[TASK ITEM]: Please restate the data that follows, leaving every word in place.

[GIVEN RECORDS]:
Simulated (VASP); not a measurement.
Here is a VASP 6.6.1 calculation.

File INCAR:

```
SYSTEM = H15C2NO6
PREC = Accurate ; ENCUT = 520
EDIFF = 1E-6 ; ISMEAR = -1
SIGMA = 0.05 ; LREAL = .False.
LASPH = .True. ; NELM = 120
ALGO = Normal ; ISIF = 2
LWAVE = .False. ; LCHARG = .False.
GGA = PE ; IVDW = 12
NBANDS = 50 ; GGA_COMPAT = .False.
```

[EXERCISE RESULT]:
Simulated (VASP); not a measurement.
Here is a VASP 6.6.1 calculation.

File INCAR:

```
SYSTEM = H15C2NO6
PREC = Accurate ; ENCUT = 520
EDIFF = 1E-6 ; ISMEAR = -1
SIGMA = 0.05 ; LREAL = .False.
LASPH = .True. ; NELM = 120
ALGO = Normal ; ISIF = 2
LWAVE = .False. ; LCHARG = .False.
GGA = PE ; IVDW = 12
NBANDS = 50 ; GGA_COMPAT = .False.
```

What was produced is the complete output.